───── GIVEN INFORMATION ─────

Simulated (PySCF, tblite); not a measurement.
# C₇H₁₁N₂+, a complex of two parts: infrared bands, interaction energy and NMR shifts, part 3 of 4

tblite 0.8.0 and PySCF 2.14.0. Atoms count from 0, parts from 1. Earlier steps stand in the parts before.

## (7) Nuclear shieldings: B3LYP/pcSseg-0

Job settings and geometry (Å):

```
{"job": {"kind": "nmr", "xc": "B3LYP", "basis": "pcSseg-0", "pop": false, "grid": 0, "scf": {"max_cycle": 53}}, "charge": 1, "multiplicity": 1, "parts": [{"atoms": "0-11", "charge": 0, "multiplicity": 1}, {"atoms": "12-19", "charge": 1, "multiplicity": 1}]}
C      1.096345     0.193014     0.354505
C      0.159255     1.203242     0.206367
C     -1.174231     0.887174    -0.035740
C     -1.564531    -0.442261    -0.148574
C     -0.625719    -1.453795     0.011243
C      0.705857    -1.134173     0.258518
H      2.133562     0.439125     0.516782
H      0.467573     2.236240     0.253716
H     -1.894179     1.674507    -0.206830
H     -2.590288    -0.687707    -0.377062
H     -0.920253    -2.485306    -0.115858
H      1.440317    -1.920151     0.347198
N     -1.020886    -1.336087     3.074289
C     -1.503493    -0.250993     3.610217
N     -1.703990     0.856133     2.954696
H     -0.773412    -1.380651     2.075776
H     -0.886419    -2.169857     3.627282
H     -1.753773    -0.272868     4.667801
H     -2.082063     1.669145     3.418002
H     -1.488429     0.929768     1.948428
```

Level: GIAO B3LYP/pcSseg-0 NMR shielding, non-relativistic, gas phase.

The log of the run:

─────

▶ _WORK ITEM_
Copy, exactly and only, the lines above that begin with the one containing "## (7) Nuclear shieldings: B3LYP/pcSseg-0" and finish with the one containing "Level: GIAO B3LYP/pcSseg-0".

▶ _WORKED SOLUTION_
## (7) Nuclear shieldings: B3LYP/pcSseg-0

Job settings and geometry (Å):

```
{"job": {"kind": "nmr", "xc": "B3LYP", "basis": "pcSseg-0", "pop": false, "grid": 0, "scf": {"max_cycle": 53}}, "charge": 1, "multiplicity": 1, "parts": [{"atoms": "0-11", "charge": 0, "multiplicity": 1}, {"atoms": "12-19", "charge": 1, "multiplicity": 1}]}
C      1.096345     0.193014     0.354505
C      0.159255     1.203242     0.206367
C     -1.174231     0.887174    -0.035740
C     -1.564531    -0.442261    -0.148574
C     -0.625719    -1.453795     0.011243
C      0.705857    -1.134173     0.258518
H      2.133562     0.439125     0.516782
H      0.467573     2.236240     0.253716
H     -1.894179     1.674507    -0.206830
H     -2.590288    -0.687707    -0.377062
H     -0.920253    -2.485306    -0.115858
H      1.440317    -1.920151     0.347198
N     -1.020886    -1.336087     3.074289
C     -1.503493    -0.250993     3.610217
N     -1.703990     0.856133     2.954696
H     -0.773412    -1.380651     2.075776
H     -0.886419    -2.169857     3.627282
H     -1.753773    -0.272868     4.667801
H     -2.082063     1.669145     3.418002
H     -1.488429     0.929768     1.948428
```

Level: GIAO B3LYP/pcSseg-0 NMR shielding, non-relativistic, gas phase.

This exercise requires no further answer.